START Records shown
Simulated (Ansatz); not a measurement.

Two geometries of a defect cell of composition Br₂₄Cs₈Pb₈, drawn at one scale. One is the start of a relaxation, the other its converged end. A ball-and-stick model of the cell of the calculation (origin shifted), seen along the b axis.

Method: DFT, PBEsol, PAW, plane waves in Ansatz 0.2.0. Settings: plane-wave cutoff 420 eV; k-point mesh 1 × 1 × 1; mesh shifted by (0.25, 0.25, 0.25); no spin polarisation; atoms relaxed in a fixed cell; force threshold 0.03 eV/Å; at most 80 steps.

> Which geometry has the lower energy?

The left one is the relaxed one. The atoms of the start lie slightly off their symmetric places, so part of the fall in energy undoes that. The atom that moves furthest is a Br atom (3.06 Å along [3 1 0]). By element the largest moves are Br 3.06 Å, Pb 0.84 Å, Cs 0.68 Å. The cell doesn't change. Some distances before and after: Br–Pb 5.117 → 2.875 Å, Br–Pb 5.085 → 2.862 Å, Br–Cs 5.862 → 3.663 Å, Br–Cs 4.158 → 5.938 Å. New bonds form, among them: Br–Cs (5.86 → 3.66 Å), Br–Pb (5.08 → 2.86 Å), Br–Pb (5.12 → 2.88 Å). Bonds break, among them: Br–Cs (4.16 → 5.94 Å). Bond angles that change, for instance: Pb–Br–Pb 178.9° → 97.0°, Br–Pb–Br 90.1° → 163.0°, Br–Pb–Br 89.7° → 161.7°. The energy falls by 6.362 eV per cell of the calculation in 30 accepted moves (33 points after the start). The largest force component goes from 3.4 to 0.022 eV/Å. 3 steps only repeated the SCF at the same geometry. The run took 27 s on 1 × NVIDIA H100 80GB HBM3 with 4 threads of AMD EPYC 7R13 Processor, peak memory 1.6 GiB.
END Records shown

*Work request*. Only the lines above starting with the one with "Two geometries of" and going through the one with "the lower energy?" are to be copied, word for word and with both ends kept.

*Problem solution*.
Two geometries of a defect cell of composition Br₂₄Cs₈Pb₈, drawn at one scale. One is the start of a relaxation, the other its converged end. A ball-and-stick model of the cell of the calculation (origin shifted), seen along the b axis.

Method: DFT, PBEsol, PAW, plane waves in Ansatz 0.2.0. Settings: plane-wave cutoff 420 eV; k-point mesh 1 × 1 × 1; mesh shifted by (0.25, 0.25, 0.25); no spin polarisation; atoms relaxed in a fixed cell; force threshold 0.03 eV/Å; at most 80 steps.

> Which geometry has the lower energy?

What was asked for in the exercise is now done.